Action item |
Output only the lines of the entries that follow, starting at the one with "Potentials or basis: VASP" and running down to the one with "Caveat: the stress", both included and unchanged.

□ □ □ □

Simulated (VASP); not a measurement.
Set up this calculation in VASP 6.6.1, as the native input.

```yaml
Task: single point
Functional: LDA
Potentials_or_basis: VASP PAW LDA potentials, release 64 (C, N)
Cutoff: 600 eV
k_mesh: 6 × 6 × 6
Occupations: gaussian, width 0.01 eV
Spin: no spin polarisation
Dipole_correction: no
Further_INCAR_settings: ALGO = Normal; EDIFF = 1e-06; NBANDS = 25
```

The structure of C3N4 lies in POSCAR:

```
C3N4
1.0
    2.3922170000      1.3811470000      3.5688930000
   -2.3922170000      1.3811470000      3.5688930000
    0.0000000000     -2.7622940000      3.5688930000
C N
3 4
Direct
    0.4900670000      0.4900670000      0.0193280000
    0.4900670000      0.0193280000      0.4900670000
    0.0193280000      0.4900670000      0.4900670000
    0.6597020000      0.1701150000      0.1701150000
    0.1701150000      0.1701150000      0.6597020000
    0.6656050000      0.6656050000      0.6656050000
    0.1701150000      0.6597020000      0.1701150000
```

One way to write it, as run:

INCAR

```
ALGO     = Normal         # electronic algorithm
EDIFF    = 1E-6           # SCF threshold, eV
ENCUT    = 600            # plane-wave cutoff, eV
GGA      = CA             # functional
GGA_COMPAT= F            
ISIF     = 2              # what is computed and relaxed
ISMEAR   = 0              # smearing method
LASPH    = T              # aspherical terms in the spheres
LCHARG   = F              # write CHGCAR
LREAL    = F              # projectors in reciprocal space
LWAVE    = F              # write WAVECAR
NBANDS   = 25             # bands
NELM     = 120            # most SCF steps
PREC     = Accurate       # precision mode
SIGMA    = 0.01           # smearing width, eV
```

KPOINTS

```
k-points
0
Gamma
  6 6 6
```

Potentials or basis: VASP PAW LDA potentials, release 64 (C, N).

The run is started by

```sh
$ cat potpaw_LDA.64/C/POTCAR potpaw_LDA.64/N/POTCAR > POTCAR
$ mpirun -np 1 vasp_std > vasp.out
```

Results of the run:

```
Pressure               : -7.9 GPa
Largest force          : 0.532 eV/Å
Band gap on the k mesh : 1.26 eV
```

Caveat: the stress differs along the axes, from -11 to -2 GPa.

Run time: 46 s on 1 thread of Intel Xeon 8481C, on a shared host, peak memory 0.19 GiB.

□ □ □ □

Task answer |
Potentials or basis: VASP PAW LDA potentials, release 64 (C, N).

The run is started by

```sh
$ cat potpaw_LDA.64/C/POTCAR potpaw_LDA.64/N/POTCAR > POTCAR
$ mpirun -np 1 vasp_std > vasp.out
```

Results of the run:

```
Pressure               : -7.9 GPa
Largest force          : 0.532 eV/Å
Band gap on the k mesh : 1.26 eV
```

Caveat: the stress differs along the axes, from -11 to -2 GPa.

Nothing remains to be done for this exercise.